*WORK INSTRUCTION*:
Whatever lines the data contains, output all of them unchanged.

*GIVEN INFORMATION*:
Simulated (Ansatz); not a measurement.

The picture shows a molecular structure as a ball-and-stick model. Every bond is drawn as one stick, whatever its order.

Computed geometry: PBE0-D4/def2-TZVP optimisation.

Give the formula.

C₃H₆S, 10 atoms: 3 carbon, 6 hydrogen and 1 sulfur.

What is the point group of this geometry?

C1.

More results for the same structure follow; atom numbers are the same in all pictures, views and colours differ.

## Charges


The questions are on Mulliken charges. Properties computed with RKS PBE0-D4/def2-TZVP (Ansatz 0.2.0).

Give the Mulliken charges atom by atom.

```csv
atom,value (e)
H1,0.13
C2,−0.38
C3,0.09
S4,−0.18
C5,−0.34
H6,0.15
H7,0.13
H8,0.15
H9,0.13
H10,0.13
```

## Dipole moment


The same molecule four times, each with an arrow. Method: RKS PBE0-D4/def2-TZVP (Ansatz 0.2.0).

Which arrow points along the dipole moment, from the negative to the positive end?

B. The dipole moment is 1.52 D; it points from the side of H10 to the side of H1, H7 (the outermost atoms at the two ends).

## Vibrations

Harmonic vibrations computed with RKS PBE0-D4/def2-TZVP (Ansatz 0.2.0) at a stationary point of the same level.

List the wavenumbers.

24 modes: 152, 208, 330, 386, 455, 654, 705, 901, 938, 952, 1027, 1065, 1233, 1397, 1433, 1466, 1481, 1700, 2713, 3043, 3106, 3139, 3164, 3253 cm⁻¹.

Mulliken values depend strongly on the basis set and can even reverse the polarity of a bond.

*TASK OUTPUT*:
Simulated (Ansatz); not a measurement.

The picture shows a molecular structure as a ball-and-stick model. Every bond is drawn as one stick, whatever its order.

Computed geometry: PBE0-D4/def2-TZVP optimisation.

Give the formula.

C₃H₆S, 10 atoms: 3 carbon, 6 hydrogen and 1 sulfur.

What is the point group of this geometry?

C1.

More results for the same structure follow; atom numbers are the same in all pictures, views and colours differ.

## Charges


The questions are on Mulliken charges. Properties computed with RKS PBE0-D4/def2-TZVP (Ansatz 0.2.0).

Give the Mulliken charges atom by atom.

```csv
atom,value (e)
H1,0.13
C2,−0.38
C3,0.09
S4,−0.18
C5,−0.34
H6,0.15
H7,0.13
H8,0.15
H9,0.13
H10,0.13
```

## Dipole moment


The same molecule four times, each with an arrow. Method: RKS PBE0-D4/def2-TZVP (Ansatz 0.2.0).

Which arrow points along the dipole moment, from the negative to the positive end?

B. The dipole moment is 1.52 D; it points from the side of H10 to the side of H1, H7 (the outermost atoms at the two ends).

## Vibrations

Harmonic vibrations computed with RKS PBE0-D4/def2-TZVP (Ansatz 0.2.0) at a stationary point of the same level.

List the wavenumbers.

24 modes: 152, 208, 330, 386, 455, 654, 705, 901, 938, 952, 1027, 1065, 1233, 1397, 1433, 1466, 1481, 1700, 2713, 3043, 3106, 3139, 3164, 3253 cm⁻¹.

Mulliken values depend strongly on the basis set and can even reverse the polarity of a bond.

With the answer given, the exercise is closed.